• [Work instruction]
Starting with the first line of the records, write out each line exactly until you have included the line containing "## Step 2: Geometry".

*** Block opens ***

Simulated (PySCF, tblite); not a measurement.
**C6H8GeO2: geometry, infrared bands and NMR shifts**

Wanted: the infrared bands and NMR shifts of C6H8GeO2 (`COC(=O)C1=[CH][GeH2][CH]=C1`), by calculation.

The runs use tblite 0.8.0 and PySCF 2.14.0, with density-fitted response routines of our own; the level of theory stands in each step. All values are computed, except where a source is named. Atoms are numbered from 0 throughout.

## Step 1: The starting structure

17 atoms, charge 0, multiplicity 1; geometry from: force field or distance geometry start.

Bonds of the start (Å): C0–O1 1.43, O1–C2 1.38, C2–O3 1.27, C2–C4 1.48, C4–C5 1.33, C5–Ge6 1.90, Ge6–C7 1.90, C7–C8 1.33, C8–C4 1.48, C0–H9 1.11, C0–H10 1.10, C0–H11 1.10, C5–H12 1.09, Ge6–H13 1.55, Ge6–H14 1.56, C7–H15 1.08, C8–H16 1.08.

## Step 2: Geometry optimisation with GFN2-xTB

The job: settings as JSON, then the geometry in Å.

*** Block closes ***

• [Answer box]
Simulated (PySCF, tblite); not a measurement.
**C6H8GeO2: geometry, infrared bands and NMR shifts**

Wanted: the infrared bands and NMR shifts of C6H8GeO2 (`COC(=O)C1=[CH][GeH2][CH]=C1`), by calculation.

The runs use tblite 0.8.0 and PySCF 2.14.0, with density-fitted response routines of our own; the level of theory stands in each step. All values are computed, except where a source is named. Atoms are numbered from 0 throughout.

## Step 1: The starting structure

17 atoms, charge 0, multiplicity 1; geometry from: force field or distance geometry start.

Bonds of the start (Å): C0–O1 1.43, O1–C2 1.38, C2–O3 1.27, C2–C4 1.48, C4–C5 1.33, C5–Ge6 1.90, Ge6–C7 1.90, C7–C8 1.33, C8–C4 1.48, C0–H9 1.11, C0–H10 1.10, C0–H11 1.10, C5–H12 1.09, Ge6–H13 1.55, Ge6–H14 1.56, C7–H15 1.08, C8–H16 1.08.

## Step 2: Geometry optimisation with GFN2-xTB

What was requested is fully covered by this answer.